*Activity*.
Print each line of the material again, keeping everything exact.

==============================

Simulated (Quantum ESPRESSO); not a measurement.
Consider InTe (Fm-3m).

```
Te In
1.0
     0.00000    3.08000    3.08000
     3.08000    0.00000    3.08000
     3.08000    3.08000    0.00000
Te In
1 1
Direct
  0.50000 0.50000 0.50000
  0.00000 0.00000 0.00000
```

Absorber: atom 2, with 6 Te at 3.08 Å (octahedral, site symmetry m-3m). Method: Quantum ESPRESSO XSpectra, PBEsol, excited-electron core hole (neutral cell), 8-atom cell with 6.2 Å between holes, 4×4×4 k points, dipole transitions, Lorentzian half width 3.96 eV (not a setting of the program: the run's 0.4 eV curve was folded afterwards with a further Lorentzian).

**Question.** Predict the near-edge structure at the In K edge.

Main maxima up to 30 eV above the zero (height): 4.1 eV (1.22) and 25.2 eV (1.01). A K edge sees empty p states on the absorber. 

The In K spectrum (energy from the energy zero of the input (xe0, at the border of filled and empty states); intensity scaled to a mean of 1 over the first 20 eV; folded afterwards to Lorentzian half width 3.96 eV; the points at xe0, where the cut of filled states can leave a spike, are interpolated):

==============================

*Task response*.
Simulated (Quantum ESPRESSO); not a measurement.
Consider InTe (Fm-3m).

```
Te In
1.0
     0.00000    3.08000    3.08000
     3.08000    0.00000    3.08000
     3.08000    3.08000    0.00000
Te In
1 1
Direct
  0.50000 0.50000 0.50000
  0.00000 0.00000 0.00000
```

Absorber: atom 2, with 6 Te at 3.08 Å (octahedral, site symmetry m-3m). Method: Quantum ESPRESSO XSpectra, PBEsol, excited-electron core hole (neutral cell), 8-atom cell with 6.2 Å between holes, 4×4×4 k points, dipole transitions, Lorentzian half width 3.96 eV (not a setting of the program: the run's 0.4 eV curve was folded afterwards with a further Lorentzian).

**Question.** Predict the near-edge structure at the In K edge.

Main maxima up to 30 eV above the zero (height): 4.1 eV (1.22) and 25.2 eV (1.01). A K edge sees empty p states on the absorber. 

The In K spectrum (energy from the energy zero of the input (xe0, at the border of filled and empty states); intensity scaled to a mean of 1 over the first 20 eV; folded afterwards to Lorentzian half width 3.96 eV; the points at xe0, where the cut of filled states can leave a spike, are interpolated):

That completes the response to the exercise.